Given information
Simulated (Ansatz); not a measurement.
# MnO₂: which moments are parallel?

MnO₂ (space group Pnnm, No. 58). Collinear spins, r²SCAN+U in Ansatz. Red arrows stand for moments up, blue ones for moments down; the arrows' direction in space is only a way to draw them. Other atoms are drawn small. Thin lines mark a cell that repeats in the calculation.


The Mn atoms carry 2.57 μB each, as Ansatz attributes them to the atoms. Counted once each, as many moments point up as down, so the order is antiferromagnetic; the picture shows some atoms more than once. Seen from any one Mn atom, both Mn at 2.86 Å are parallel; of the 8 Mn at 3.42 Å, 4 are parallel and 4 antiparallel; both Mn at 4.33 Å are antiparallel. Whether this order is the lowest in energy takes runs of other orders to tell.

Brief
Given the records above, return exactly the lines starting at the line containing "# MnO₂: which moments are parallel?" and ending at the line containing "MnO₂ (space group", including both.

Worked solution
# MnO₂: which moments are parallel?

MnO₂ (space group Pnnm, No. 58). Collinear spins, r²SCAN+U in Ansatz. Red arrows stand for moments up, blue ones for moments down; the arrows' direction in space is only a way to draw them. Other atoms are drawn small. Thin lines mark a cell that repeats in the calculation.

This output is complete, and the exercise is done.